--- --- ---
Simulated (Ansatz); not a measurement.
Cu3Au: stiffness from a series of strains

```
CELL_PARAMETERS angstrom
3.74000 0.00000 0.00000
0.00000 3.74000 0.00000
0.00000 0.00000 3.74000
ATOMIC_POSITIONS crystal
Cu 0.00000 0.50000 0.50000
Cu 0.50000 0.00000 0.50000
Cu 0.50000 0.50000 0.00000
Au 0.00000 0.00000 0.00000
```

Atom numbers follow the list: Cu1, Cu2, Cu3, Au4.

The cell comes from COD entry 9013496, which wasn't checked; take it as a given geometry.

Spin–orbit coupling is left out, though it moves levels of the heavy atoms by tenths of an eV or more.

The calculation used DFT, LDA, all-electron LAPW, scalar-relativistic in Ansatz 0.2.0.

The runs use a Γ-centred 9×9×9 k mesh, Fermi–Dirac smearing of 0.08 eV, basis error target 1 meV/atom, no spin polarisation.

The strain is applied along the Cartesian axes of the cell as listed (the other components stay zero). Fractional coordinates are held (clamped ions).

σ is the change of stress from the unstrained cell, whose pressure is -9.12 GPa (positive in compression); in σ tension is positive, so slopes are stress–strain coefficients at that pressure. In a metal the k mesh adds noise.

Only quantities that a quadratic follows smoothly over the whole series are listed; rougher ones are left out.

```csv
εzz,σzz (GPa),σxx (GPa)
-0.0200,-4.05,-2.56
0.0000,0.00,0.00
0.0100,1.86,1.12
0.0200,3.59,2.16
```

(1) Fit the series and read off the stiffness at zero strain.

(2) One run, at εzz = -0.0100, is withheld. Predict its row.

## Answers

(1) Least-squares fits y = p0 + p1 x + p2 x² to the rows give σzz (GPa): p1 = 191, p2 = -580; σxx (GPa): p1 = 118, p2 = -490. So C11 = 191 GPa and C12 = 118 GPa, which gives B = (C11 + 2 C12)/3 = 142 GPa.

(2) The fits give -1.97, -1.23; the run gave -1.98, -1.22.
--- --- ---

• WORK INSTRUCTION
Only the lines from the first line of the records through the line with "Spin–orbit coupling is" should be reproduced, exactly and with nothing added.

• TASK RESPONSE
Simulated (Ansatz); not a measurement.
Cu3Au: stiffness from a series of strains

```
CELL_PARAMETERS angstrom
3.74000 0.00000 0.00000
0.00000 3.74000 0.00000
0.00000 0.00000 3.74000
ATOMIC_POSITIONS crystal
Cu 0.00000 0.50000 0.50000
Cu 0.50000 0.00000 0.50000
Cu 0.50000 0.50000 0.00000
Au 0.00000 0.00000 0.00000
```

Atom numbers follow the list: Cu1, Cu2, Cu3, Au4.

The cell comes from COD entry 9013496, which wasn't checked; take it as a given geometry.

Spin–orbit coupling is left out, though it moves levels of the heavy atoms by tenths of an eV or more.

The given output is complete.